■ Exercise ■
The lines from the start of the data up to and including the one with "[Logs are printed" should be returned exactly, and nothing else.

■ Provided records ■
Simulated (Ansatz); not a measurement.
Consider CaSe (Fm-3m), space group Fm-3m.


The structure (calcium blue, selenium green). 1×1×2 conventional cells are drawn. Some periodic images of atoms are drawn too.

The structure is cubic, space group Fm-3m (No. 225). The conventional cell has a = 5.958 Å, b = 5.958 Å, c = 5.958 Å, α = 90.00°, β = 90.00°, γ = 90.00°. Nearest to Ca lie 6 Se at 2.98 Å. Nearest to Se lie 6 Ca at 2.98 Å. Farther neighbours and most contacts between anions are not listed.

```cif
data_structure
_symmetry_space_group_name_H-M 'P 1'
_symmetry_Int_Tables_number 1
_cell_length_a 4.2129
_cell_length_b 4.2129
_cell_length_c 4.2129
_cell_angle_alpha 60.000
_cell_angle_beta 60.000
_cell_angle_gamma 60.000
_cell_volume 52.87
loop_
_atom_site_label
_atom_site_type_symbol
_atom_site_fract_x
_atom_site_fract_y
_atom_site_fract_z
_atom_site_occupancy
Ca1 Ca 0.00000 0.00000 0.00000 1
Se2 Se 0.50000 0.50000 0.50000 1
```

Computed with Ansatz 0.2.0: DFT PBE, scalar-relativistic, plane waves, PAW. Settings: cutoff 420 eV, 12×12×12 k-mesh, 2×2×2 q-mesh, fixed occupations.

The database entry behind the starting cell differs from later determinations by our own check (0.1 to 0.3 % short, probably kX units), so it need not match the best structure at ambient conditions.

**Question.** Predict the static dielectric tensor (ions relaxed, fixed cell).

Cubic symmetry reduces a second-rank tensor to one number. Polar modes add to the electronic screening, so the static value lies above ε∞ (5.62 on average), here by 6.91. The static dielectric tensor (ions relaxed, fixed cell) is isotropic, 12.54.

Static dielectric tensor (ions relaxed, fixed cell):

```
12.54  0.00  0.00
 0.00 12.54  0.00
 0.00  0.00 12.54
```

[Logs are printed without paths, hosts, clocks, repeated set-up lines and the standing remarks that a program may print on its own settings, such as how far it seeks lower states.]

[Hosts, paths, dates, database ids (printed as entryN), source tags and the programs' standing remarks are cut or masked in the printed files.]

■ Exercise answer ■
Simulated (Ansatz); not a measurement.
Consider CaSe (Fm-3m), space group Fm-3m.


The structure (calcium blue, selenium green). 1×1×2 conventional cells are drawn. Some periodic images of atoms are drawn too.

The structure is cubic, space group Fm-3m (No. 225). The conventional cell has a = 5.958 Å, b = 5.958 Å, c = 5.958 Å, α = 90.00°, β = 90.00°, γ = 90.00°. Nearest to Ca lie 6 Se at 2.98 Å. Nearest to Se lie 6 Ca at 2.98 Å. Farther neighbours and most contacts between anions are not listed.

```cif
data_structure
_symmetry_space_group_name_H-M 'P 1'
_symmetry_Int_Tables_number 1
_cell_length_a 4.2129
_cell_length_b 4.2129
_cell_length_c 4.2129
_cell_angle_alpha 60.000
_cell_angle_beta 60.000
_cell_angle_gamma 60.000
_cell_volume 52.87
loop_
_atom_site_label
_atom_site_type_symbol
_atom_site_fract_x
_atom_site_fract_y
_atom_site_fract_z
_atom_site_occupancy
Ca1 Ca 0.00000 0.00000 0.00000 1
Se2 Se 0.50000 0.50000 0.50000 1
```

Computed with Ansatz 0.2.0: DFT PBE, scalar-relativistic, plane waves, PAW. Settings: cutoff 420 eV, 12×12×12 k-mesh, 2×2×2 q-mesh, fixed occupations.

The database entry behind the starting cell differs from later determinations by our own check (0.1 to 0.3 % short, probably kX units), so it need not match the best structure at ambient conditions.

**Question.** Predict the static dielectric tensor (ions relaxed, fixed cell).

Cubic symmetry reduces a second-rank tensor to one number. Polar modes add to the electronic screening, so the static value lies above ε∞ (5.62 on average), here by 6.91. The static dielectric tensor (ions relaxed, fixed cell) is isotropic, 12.54.

Static dielectric tensor (ions relaxed, fixed cell):

```
12.54  0.00  0.00
 0.00 12.54  0.00
 0.00  0.00 12.54
```

[Logs are printed without paths, hosts, clocks, repeated set-up lines and the standing remarks that a program may print on its own settings, such as how far it seeks lower states.]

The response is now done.